[[ Data records, beginning ]]
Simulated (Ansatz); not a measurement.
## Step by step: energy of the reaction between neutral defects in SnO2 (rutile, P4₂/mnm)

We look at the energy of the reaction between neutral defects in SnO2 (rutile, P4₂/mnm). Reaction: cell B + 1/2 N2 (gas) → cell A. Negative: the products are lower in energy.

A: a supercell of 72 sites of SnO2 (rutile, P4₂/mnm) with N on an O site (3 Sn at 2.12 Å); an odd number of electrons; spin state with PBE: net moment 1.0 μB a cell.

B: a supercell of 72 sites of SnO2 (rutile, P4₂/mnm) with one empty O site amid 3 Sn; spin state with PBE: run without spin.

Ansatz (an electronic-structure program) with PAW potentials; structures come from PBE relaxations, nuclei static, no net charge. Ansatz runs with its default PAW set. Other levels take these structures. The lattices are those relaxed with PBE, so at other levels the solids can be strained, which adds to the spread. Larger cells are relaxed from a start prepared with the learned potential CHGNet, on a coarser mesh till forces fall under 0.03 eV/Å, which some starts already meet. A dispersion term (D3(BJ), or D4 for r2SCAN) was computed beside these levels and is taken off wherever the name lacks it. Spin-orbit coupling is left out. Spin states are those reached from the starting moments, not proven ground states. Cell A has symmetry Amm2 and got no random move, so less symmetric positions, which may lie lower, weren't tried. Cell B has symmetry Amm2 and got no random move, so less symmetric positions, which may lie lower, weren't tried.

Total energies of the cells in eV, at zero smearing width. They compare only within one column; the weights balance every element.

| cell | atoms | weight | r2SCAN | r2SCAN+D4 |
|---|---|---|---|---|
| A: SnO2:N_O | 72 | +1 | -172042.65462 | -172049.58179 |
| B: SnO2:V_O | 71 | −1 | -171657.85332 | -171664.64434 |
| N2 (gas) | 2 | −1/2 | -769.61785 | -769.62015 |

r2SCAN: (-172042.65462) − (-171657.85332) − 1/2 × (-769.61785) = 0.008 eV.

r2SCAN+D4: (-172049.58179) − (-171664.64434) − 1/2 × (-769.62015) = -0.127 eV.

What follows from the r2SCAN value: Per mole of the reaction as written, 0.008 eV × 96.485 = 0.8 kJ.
[[ Data records, end ]]

### Task item
Return a word-for-word copy of the lines from the beginning of the listing to the line holding "A: a supercell", both kept.

### Worked solution
Simulated (Ansatz); not a measurement.
## Step by step: energy of the reaction between neutral defects in SnO2 (rutile, P4₂/mnm)

We look at the energy of the reaction between neutral defects in SnO2 (rutile, P4₂/mnm). Reaction: cell B + 1/2 N2 (gas) → cell A. Negative: the products are lower in energy.

A: a supercell of 72 sites of SnO2 (rutile, P4₂/mnm) with N on an O site (3 Sn at 2.12 Å); an odd number of electrons; spin state with PBE: net moment 1.0 μB a cell.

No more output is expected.